▶ Work order:
Write out, unaltered, each line from the top of the records below down to the line where "The results are computed with Ansatz 0.2.0." appears, that line included.

▶ Exercise data:
[Start of section]
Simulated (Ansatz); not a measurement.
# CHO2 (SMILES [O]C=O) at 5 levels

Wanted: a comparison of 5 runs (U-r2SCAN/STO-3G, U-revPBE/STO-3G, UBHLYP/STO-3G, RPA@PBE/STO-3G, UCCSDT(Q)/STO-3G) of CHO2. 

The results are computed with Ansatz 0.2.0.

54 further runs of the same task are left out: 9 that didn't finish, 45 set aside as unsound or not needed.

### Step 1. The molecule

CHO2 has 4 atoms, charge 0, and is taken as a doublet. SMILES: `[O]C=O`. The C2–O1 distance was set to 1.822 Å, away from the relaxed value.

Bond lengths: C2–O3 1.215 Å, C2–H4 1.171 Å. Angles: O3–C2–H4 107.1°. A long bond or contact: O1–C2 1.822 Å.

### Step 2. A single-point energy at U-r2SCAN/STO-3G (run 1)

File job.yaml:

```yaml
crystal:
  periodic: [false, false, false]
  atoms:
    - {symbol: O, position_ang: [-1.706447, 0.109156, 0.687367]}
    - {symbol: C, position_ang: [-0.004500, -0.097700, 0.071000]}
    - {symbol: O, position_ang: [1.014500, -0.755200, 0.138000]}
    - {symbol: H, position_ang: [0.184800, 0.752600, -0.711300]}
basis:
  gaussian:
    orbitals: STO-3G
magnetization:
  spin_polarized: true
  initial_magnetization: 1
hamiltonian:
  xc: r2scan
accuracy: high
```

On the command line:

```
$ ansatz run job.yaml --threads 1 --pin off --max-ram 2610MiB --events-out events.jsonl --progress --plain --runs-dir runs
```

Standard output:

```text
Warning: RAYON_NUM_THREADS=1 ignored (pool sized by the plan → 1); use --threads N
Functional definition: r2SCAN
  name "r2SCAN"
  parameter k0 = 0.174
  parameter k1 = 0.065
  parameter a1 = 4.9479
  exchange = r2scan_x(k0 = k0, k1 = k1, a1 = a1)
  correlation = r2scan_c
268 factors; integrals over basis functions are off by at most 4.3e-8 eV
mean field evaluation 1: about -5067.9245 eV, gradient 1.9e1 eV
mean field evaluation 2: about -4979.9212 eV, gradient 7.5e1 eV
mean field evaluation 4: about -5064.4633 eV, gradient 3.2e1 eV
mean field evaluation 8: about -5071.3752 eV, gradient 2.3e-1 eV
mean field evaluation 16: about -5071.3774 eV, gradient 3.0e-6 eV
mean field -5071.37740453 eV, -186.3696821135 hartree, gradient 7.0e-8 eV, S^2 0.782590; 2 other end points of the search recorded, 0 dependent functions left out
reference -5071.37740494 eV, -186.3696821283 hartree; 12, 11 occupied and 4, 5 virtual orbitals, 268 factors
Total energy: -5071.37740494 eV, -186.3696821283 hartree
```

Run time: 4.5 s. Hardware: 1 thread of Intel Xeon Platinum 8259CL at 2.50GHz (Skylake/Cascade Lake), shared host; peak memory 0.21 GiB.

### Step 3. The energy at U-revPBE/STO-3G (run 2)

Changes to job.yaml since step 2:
[End of section]

▶ Answer box:
Simulated (Ansatz); not a measurement.
# CHO2 (SMILES [O]C=O) at 5 levels

Wanted: a comparison of 5 runs (U-r2SCAN/STO-3G, U-revPBE/STO-3G, UBHLYP/STO-3G, RPA@PBE/STO-3G, UCCSDT(Q)/STO-3G) of CHO2. 

The results are computed with Ansatz 0.2.0.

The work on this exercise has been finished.